====== INFORMATION GIVEN
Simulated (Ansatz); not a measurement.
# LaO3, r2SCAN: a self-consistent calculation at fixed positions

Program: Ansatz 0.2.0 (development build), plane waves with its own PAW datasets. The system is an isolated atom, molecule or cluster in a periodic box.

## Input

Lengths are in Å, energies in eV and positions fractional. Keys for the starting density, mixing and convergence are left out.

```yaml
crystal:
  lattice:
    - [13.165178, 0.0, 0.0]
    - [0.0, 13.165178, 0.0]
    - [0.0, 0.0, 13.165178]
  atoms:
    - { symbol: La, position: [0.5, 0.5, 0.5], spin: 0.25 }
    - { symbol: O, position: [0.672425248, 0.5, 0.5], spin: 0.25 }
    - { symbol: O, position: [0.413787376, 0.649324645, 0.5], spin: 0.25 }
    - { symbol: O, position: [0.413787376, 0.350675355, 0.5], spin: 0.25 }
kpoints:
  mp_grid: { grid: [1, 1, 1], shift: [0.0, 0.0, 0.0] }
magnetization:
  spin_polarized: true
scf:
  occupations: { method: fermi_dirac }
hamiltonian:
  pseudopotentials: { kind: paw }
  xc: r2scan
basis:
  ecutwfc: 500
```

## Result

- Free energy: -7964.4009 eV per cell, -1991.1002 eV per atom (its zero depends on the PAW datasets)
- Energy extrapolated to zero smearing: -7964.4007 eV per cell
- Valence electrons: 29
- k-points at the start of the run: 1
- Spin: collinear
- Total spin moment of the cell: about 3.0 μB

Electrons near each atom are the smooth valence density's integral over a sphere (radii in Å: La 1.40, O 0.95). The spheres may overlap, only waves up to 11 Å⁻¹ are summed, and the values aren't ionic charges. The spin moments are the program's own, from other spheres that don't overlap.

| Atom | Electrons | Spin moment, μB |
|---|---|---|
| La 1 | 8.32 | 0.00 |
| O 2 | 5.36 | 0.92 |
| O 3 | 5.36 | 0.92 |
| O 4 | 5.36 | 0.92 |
============

If a line comes after the one with "3 | 5.36 | 0.92 |", leave it out; reproduce exactly every line of the material from the first up to and including that one.

Simulated (Ansatz); not a measurement.
# LaO3, r2SCAN: a self-consistent calculation at fixed positions

Program: Ansatz 0.2.0 (development build), plane waves with its own PAW datasets. The system is an isolated atom, molecule or cluster in a periodic box.

## Input

Lengths are in Å, energies in eV and positions fractional. Keys for the starting density, mixing and convergence are left out.

```yaml
crystal:
  lattice:
    - [13.165178, 0.0, 0.0]
    - [0.0, 13.165178, 0.0]
    - [0.0, 0.0, 13.165178]
  atoms:
    - { symbol: La, position: [0.5, 0.5, 0.5], spin: 0.25 }
    - { symbol: O, position: [0.672425248, 0.5, 0.5], spin: 0.25 }
    - { symbol: O, position: [0.413787376, 0.649324645, 0.5], spin: 0.25 }
    - { symbol: O, position: [0.413787376, 0.350675355, 0.5], spin: 0.25 }
kpoints:
  mp_grid: { grid: [1, 1, 1], shift: [0.0, 0.0, 0.0] }
magnetization:
  spin_polarized: true
scf:
  occupations: { method: fermi_dirac }
hamiltonian:
  pseudopotentials: { kind: paw }
  xc: r2scan
basis:
  ecutwfc: 500
```

## Result

- Free energy: -7964.4009 eV per cell, -1991.1002 eV per atom (its zero depends on the PAW datasets)
- Energy extrapolated to zero smearing: -7964.4007 eV per cell
- Valence electrons: 29
- k-points at the start of the run: 1
- Spin: collinear
- Total spin moment of the cell: about 3.0 μB

Electrons near each atom are the smooth valence density's integral over a sphere (radii in Å: La 1.40, O 0.95). The spheres may overlap, only waves up to 11 Å⁻¹ are summed, and the values aren't ionic charges. The spin moments are the program's own, from other spheres that don't overlap.

| Atom | Electrons | Spin moment, μB |
|---|---|---|
| La 1 | 8.32 | 0.00 |
| O 2 | 5.36 | 0.92 |
| O 3 | 5.36 | 0.92 |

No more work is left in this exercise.